>>
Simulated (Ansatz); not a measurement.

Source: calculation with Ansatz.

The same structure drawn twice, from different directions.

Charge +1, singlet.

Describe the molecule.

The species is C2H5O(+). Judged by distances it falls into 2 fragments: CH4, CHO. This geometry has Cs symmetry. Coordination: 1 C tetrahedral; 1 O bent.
<<

◆ **EXERCISE**:
Each line above needs to be repeated exactly, with nothing omitted.

◆ **RESPONSE BOX**:
Simulated (Ansatz); not a measurement.

Source: calculation with Ansatz.

The same structure drawn twice, from different directions.

Charge +1, singlet.

Describe the molecule.

The species is C2H5O(+). Judged by distances it falls into 2 fragments: CH4, CHO. This geometry has Cs symmetry. Coordination: 1 C tetrahedral; 1 O bent.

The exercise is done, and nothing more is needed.